• [Data section]:
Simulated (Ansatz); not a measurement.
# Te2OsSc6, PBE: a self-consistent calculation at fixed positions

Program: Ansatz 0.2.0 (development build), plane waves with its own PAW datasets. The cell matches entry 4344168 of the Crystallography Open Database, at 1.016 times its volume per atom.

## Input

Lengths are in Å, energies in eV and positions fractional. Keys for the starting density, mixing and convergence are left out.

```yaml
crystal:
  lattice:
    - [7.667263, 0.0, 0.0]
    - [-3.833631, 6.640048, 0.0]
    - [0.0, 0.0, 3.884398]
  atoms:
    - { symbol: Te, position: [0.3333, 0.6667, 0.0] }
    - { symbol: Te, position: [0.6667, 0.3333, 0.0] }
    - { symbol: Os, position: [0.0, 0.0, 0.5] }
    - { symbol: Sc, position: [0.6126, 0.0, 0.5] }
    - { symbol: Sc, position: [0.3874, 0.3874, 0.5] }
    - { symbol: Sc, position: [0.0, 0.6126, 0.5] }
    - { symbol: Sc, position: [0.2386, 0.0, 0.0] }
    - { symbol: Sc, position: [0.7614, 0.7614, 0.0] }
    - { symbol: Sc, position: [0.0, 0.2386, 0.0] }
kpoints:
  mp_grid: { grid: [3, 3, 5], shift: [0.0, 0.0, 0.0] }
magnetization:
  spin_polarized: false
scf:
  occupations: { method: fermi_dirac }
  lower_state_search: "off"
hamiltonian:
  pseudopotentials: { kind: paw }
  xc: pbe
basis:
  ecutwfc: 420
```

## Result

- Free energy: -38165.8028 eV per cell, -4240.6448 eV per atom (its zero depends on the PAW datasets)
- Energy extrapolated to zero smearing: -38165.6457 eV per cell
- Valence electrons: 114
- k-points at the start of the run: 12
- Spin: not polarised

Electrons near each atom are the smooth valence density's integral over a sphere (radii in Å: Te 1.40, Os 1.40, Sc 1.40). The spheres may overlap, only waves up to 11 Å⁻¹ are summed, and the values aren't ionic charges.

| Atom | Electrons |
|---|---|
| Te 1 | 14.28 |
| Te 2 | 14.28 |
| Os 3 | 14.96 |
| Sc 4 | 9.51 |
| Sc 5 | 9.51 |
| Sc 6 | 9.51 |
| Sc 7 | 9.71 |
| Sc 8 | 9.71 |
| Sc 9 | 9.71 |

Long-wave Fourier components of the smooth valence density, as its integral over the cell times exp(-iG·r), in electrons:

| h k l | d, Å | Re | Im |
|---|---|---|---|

• [Required action]: Retype, exactly and in full, the lines above from the one containing "Sc 9 | 9.71 |" through the one containing "Å | Re | Im |".

• [Solution]:
| Sc 9 | 9.71 |

Long-wave Fourier components of the smooth valence density, as its integral over the cell times exp(-iG·r), in electrons:

| h k l | d, Å | Re | Im |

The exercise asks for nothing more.